--- Requirement ---
After the line containing "Question: Which structure fits?", write nothing more; before it, reproduce every line of the material below exactly, starting with the first.

──────────

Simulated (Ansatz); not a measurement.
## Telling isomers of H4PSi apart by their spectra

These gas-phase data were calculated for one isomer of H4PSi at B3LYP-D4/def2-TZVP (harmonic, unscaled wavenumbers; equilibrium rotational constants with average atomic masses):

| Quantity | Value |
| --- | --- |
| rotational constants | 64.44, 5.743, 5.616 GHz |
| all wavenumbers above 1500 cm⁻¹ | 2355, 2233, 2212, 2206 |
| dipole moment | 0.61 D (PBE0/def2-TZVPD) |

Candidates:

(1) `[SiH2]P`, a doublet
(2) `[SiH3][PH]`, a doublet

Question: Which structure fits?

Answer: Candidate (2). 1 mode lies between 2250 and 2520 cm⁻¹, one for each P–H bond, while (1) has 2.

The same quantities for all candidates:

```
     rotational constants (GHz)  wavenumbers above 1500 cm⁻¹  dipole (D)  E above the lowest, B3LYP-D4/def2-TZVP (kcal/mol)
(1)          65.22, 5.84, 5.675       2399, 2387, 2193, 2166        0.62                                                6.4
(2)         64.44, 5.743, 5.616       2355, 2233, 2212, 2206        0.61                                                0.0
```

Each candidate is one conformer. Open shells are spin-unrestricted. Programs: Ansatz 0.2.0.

──────────

--- Exercise response ---
Simulated (Ansatz); not a measurement.
## Telling isomers of H4PSi apart by their spectra

These gas-phase data were calculated for one isomer of H4PSi at B3LYP-D4/def2-TZVP (harmonic, unscaled wavenumbers; equilibrium rotational constants with average atomic masses):

| Quantity | Value |
| --- | --- |
| rotational constants | 64.44, 5.743, 5.616 GHz |
| all wavenumbers above 1500 cm⁻¹ | 2355, 2233, 2212, 2206 |
| dipole moment | 0.61 D (PBE0/def2-TZVPD) |

Candidates:

(1) `[SiH2]P`, a doublet
(2) `[SiH3][PH]`, a doublet

Question: Which structure fits?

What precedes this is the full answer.